**Work task:**
Line by line, reproduce exactly the beginning of the listing below, ending with the line that contains "Question: Which spectrum" and adding nothing.

(Provided records Opens)

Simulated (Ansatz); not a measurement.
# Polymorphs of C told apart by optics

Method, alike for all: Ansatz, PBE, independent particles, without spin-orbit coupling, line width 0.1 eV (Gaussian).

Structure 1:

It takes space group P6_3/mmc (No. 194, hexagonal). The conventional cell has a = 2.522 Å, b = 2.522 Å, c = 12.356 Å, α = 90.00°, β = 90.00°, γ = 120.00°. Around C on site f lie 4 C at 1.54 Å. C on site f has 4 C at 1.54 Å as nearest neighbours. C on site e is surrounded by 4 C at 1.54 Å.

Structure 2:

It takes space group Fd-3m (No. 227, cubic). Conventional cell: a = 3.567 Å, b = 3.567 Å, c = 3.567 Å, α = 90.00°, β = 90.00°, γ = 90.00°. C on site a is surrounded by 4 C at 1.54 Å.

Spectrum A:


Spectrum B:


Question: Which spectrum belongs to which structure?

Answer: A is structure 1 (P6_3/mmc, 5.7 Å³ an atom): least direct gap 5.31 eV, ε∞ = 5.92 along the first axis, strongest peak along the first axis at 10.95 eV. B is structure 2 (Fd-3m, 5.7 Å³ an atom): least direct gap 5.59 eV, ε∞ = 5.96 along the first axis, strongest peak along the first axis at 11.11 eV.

(Provided records Closes)

**Answer space:**
Simulated (Ansatz); not a measurement.
# Polymorphs of C told apart by optics

Method, alike for all: Ansatz, PBE, independent particles, without spin-orbit coupling, line width 0.1 eV (Gaussian).

Structure 1:

It takes space group P6_3/mmc (No. 194, hexagonal). The conventional cell has a = 2.522 Å, b = 2.522 Å, c = 12.356 Å, α = 90.00°, β = 90.00°, γ = 120.00°. Around C on site f lie 4 C at 1.54 Å. C on site f has 4 C at 1.54 Å as nearest neighbours. C on site e is surrounded by 4 C at 1.54 Å.

Structure 2:

It takes space group Fd-3m (No. 227, cubic). Conventional cell: a = 3.567 Å, b = 3.567 Å, c = 3.567 Å, α = 90.00°, β = 90.00°, γ = 90.00°. C on site a is surrounded by 4 C at 1.54 Å.

Spectrum A:


Spectrum B:


Question: Which spectrum belongs to which structure?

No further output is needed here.